**Work request:** Having read the records, set them all down exactly as they appear.

---- Source information
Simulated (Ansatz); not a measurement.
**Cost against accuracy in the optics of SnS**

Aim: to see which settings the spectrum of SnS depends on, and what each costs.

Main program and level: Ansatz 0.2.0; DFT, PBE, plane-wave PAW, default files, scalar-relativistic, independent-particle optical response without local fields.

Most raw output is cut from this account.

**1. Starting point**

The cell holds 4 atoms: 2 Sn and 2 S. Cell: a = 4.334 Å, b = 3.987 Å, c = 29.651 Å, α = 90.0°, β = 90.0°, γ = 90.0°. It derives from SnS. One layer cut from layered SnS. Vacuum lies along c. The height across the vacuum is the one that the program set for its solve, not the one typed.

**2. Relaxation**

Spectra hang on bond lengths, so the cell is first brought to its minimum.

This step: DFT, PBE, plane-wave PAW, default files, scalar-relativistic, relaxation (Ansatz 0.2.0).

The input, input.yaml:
--------

**Reply:**
Simulated (Ansatz); not a measurement.
**Cost against accuracy in the optics of SnS**

Aim: to see which settings the spectrum of SnS depends on, and what each costs.

Main program and level: Ansatz 0.2.0; DFT, PBE, plane-wave PAW, default files, scalar-relativistic, independent-particle optical response without local fields.

Most raw output is cut from this account.

**1. Starting point**

The cell holds 4 atoms: 2 Sn and 2 S. Cell: a = 4.334 Å, b = 3.987 Å, c = 29.651 Å, α = 90.0°, β = 90.0°, γ = 90.0°. It derives from SnS. One layer cut from layered SnS. Vacuum lies along c. The height across the vacuum is the one that the program set for its solve, not the one typed.

**2. Relaxation**

Spectra hang on bond lengths, so the cell is first brought to its minimum.

This step: DFT, PBE, plane-wave PAW, default files, scalar-relativistic, relaxation (Ansatz 0.2.0).

The input, input.yaml:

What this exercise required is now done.